## Assignment
Nothing but an exact copy of the records is expected here.

======== Record extracts

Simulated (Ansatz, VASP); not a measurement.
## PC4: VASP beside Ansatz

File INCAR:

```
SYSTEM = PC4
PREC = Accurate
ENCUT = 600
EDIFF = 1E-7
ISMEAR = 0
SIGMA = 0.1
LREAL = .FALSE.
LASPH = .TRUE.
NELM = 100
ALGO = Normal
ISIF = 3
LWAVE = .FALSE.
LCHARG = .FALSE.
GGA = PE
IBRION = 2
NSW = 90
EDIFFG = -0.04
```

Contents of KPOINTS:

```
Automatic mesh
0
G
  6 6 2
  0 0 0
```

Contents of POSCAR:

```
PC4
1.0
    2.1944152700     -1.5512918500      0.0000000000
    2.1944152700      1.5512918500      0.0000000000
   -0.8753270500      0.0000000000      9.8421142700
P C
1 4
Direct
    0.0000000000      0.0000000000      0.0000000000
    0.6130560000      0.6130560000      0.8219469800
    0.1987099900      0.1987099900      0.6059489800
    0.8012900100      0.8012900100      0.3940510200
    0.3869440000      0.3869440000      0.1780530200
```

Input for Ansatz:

================

## Task output
Simulated (Ansatz, VASP); not a measurement.
## PC4: VASP beside Ansatz

File INCAR:

```
SYSTEM = PC4
PREC = Accurate
ENCUT = 600
EDIFF = 1E-7
ISMEAR = 0
SIGMA = 0.1
LREAL = .FALSE.
LASPH = .TRUE.
NELM = 100
ALGO = Normal
ISIF = 3
LWAVE = .FALSE.
LCHARG = .FALSE.
GGA = PE
IBRION = 2
NSW = 90
EDIFFG = -0.04
```

Contents of KPOINTS:

```
Automatic mesh
0
G
  6 6 2
  0 0 0
```

Contents of POSCAR:

```
PC4
1.0
    2.1944152700     -1.5512918500      0.0000000000
    2.1944152700      1.5512918500      0.0000000000
   -0.8753270500      0.0000000000      9.8421142700
P C
1 4
Direct
    0.0000000000      0.0000000000      0.0000000000
    0.6130560000      0.6130560000      0.8219469800
    0.1987099900      0.1987099900      0.6059489800
    0.8012900100      0.8012900100      0.3940510200
    0.3869440000      0.3869440000      0.1780530200
```

Input for Ansatz:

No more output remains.